#####

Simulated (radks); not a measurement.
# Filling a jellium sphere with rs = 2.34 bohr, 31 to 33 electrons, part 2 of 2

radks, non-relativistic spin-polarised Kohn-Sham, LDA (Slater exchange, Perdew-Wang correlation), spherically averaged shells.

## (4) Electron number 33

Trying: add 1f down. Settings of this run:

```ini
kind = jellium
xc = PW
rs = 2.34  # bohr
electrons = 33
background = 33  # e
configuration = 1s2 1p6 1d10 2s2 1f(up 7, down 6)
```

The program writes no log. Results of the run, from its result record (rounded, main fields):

#####

Among the records above, repeat exactly the line with "# Filling a", the line with "## (4) Electron number 33", and every line in between, and only those.

# Filling a jellium sphere with rs = 2.34 bohr, 31 to 33 electrons, part 2 of 2

radks, non-relativistic spin-polarised Kohn-Sham, LDA (Slater exchange, Perdew-Wang correlation), spherically averaged shells.

## (4) Electron number 33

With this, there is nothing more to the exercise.